Supplied entries START

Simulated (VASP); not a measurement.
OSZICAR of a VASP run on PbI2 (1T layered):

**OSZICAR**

Supplied entries END

Assignment:
What you output must be the lines from the opening of the material above up to and including the line with "OSZICAR of a", reproduced exactly.

Answer section:
Simulated (VASP); not a measurement.
OSZICAR of a VASP run on PbI2 (1T layered):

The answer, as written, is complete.